## Work order
Your task is to copy every line of this material exactly.

....................

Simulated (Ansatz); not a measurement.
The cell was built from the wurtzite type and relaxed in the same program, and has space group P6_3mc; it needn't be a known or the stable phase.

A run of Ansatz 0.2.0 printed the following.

....................

## Answer area
Simulated (Ansatz); not a measurement.
The cell was built from the wurtzite type and relaxed in the same program, and has space group P6_3mc; it needn't be a known or the stable phase.

A run of Ansatz 0.2.0 printed the following.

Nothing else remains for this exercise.